Work task =
Go through the data that follows and restate each line exactly as it reads.

Material shown =
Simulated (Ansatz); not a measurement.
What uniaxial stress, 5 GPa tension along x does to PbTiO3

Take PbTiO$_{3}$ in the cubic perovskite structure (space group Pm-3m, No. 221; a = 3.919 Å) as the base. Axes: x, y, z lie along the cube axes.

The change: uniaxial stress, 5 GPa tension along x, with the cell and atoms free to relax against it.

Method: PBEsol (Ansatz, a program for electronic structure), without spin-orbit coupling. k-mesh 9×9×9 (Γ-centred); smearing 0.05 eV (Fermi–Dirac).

Task solution =
Simulated (Ansatz); not a measurement.
What uniaxial stress, 5 GPa tension along x does to PbTiO3

Take PbTiO$_{3}$ in the cubic perovskite structure (space group Pm-3m, No. 221; a = 3.919 Å) as the base. Axes: x, y, z lie along the cube axes.

The change: uniaxial stress, 5 GPa tension along x, with the cell and atoms free to relax against it.

Method: PBEsol (Ansatz, a program for electronic structure), without spin-orbit coupling. k-mesh 9×9×9 (Γ-centred); smearing 0.05 eV (Fermi–Dirac).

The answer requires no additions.